WORK ORDER -
The answer must be the data, repeated exactly.

INPUT DATA -
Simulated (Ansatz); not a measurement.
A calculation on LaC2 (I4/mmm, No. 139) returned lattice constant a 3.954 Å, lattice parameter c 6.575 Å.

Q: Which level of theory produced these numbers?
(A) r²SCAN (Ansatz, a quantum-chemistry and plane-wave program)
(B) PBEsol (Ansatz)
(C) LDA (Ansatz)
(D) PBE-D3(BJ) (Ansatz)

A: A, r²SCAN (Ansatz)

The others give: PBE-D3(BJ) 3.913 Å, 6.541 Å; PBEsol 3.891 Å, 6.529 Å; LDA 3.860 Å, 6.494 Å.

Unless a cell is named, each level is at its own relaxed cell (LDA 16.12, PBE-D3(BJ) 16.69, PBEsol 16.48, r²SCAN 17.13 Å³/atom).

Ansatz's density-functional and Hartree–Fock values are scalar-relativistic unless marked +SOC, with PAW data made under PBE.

SOLUTION -
Simulated (Ansatz); not a measurement.
A calculation on LaC2 (I4/mmm, No. 139) returned lattice constant a 3.954 Å, lattice parameter c 6.575 Å.

Q: Which level of theory produced these numbers?
(A) r²SCAN (Ansatz, a quantum-chemistry and plane-wave program)
(B) PBEsol (Ansatz)
(C) LDA (Ansatz)
(D) PBE-D3(BJ) (Ansatz)

A: A, r²SCAN (Ansatz)

The others give: PBE-D3(BJ) 3.913 Å, 6.541 Å; PBEsol 3.891 Å, 6.529 Å; LDA 3.860 Å, 6.494 Å.

Unless a cell is named, each level is at its own relaxed cell (LDA 16.12, PBE-D3(BJ) 16.69, PBEsol 16.48, r²SCAN 17.13 Å³/atom).

Ansatz's density-functional and Hartree–Fock values are scalar-relativistic unless marked +SOC, with PAW data made under PBE.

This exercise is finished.